....

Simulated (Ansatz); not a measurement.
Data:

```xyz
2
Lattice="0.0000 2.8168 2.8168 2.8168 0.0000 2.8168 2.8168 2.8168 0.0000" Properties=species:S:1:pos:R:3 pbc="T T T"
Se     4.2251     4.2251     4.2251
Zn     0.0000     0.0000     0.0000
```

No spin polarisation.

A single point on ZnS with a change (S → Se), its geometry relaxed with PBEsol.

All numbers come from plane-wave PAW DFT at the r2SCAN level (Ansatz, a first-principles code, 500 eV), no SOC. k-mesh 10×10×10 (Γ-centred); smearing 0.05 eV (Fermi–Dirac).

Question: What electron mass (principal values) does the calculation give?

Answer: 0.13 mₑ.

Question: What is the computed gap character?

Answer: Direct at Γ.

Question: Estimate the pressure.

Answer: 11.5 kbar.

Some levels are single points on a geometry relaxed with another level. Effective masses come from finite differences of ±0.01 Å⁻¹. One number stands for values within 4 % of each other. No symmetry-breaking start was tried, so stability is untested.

....

WORK INSTRUCTION – Retype, in the same exact form, the lines of the material above from the line holding "Question: Estimate the pressure." through the line holding "Answer: 11.5 kbar.".

WRITTEN ANSWER –
Question: Estimate the pressure.

Answer: 11.5 kbar.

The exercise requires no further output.